* BRIEF
Could you retype every entry below exactly as written?

+===+

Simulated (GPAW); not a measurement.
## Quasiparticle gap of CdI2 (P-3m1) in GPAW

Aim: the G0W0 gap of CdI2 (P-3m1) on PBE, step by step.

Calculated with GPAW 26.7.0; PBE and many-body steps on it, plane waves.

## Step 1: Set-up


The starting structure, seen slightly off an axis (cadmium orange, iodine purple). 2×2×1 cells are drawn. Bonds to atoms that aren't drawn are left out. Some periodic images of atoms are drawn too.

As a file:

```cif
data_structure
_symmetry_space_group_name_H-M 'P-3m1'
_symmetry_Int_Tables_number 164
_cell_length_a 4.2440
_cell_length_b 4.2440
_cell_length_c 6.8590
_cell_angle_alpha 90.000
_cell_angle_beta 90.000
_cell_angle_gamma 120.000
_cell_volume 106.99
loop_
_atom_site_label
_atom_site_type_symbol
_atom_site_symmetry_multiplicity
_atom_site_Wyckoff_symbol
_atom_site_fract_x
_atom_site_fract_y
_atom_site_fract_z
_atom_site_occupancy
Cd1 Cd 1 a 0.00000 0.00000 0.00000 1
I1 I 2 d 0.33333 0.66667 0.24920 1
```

+===+

* PROBLEM SOLUTION
Simulated (GPAW); not a measurement.
## Quasiparticle gap of CdI2 (P-3m1) in GPAW

Aim: the G0W0 gap of CdI2 (P-3m1) on PBE, step by step.

Calculated with GPAW 26.7.0; PBE and many-body steps on it, plane waves.

## Step 1: Set-up


The starting structure, seen slightly off an axis (cadmium orange, iodine purple). 2×2×1 cells are drawn. Bonds to atoms that aren't drawn are left out. Some periodic images of atoms are drawn too.

As a file:

```cif
data_structure
_symmetry_space_group_name_H-M 'P-3m1'
_symmetry_Int_Tables_number 164
_cell_length_a 4.2440
_cell_length_b 4.2440
_cell_length_c 6.8590
_cell_angle_alpha 90.000
_cell_angle_beta 90.000
_cell_angle_gamma 120.000
_cell_volume 106.99
loop_
_atom_site_label
_atom_site_type_symbol
_atom_site_symmetry_multiplicity
_atom_site_Wyckoff_symbol
_atom_site_fract_x
_atom_site_fract_y
_atom_site_fract_z
_atom_site_occupancy
Cd1 Cd 1 a 0.00000 0.00000 0.00000 1
I1 I 2 d 0.33333 0.66667 0.24920 1
```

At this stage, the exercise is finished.